- ACTION ITEM:
Retype the material exactly, ending with the line containing "0.742 | 0 |".

-- Opening Marker --

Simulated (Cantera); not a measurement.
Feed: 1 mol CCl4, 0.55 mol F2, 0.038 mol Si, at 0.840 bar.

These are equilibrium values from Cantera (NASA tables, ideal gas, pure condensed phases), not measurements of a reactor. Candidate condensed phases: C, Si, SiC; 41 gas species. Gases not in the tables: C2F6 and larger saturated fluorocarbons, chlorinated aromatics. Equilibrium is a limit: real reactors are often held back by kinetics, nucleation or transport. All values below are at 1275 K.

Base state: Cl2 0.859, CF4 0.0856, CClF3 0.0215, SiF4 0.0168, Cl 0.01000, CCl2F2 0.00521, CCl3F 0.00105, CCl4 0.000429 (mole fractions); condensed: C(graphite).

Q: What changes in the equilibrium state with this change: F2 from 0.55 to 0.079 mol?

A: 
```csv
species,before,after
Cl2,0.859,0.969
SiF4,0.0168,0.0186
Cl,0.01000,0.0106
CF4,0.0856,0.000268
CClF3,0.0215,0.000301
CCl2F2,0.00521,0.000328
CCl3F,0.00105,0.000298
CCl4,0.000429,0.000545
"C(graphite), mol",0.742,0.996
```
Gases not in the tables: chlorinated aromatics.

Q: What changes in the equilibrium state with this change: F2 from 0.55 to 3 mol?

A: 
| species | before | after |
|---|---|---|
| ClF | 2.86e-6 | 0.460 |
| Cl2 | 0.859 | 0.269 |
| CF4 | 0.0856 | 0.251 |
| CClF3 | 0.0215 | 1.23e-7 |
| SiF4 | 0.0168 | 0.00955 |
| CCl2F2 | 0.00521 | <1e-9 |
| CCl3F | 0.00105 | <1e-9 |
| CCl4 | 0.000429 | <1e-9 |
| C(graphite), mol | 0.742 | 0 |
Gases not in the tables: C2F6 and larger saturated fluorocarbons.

-- Closing Marker --

- EXPECTED ANSWER:
Simulated (Cantera); not a measurement.
Feed: 1 mol CCl4, 0.55 mol F2, 0.038 mol Si, at 0.840 bar.

These are equilibrium values from Cantera (NASA tables, ideal gas, pure condensed phases), not measurements of a reactor. Candidate condensed phases: C, Si, SiC; 41 gas species. Gases not in the tables: C2F6 and larger saturated fluorocarbons, chlorinated aromatics. Equilibrium is a limit: real reactors are often held back by kinetics, nucleation or transport. All values below are at 1275 K.

Base state: Cl2 0.859, CF4 0.0856, CClF3 0.0215, SiF4 0.0168, Cl 0.01000, CCl2F2 0.00521, CCl3F 0.00105, CCl4 0.000429 (mole fractions); condensed: C(graphite).

Q: What changes in the equilibrium state with this change: F2 from 0.55 to 0.079 mol?

A: 
```csv
species,before,after
Cl2,0.859,0.969
SiF4,0.0168,0.0186
Cl,0.01000,0.0106
CF4,0.0856,0.000268
CClF3,0.0215,0.000301
CCl2F2,0.00521,0.000328
CCl3F,0.00105,0.000298
CCl4,0.000429,0.000545
"C(graphite), mol",0.742,0.996
```
Gases not in the tables: chlorinated aromatics.

Q: What changes in the equilibrium state with this change: F2 from 0.55 to 3 mol?

A: 
| species | before | after |
|---|---|---|
| ClF | 2.86e-6 | 0.460 |
| Cl2 | 0.859 | 0.269 |
| CF4 | 0.0856 | 0.251 |
| CClF3 | 0.0215 | 1.23e-7 |
| SiF4 | 0.0168 | 0.00955 |
| CCl2F2 | 0.00521 | <1e-9 |
| CCl3F | 0.00105 | <1e-9 |
| CCl4 | 0.000429 | <1e-9 |
| C(graphite), mol | 0.742 | 0 |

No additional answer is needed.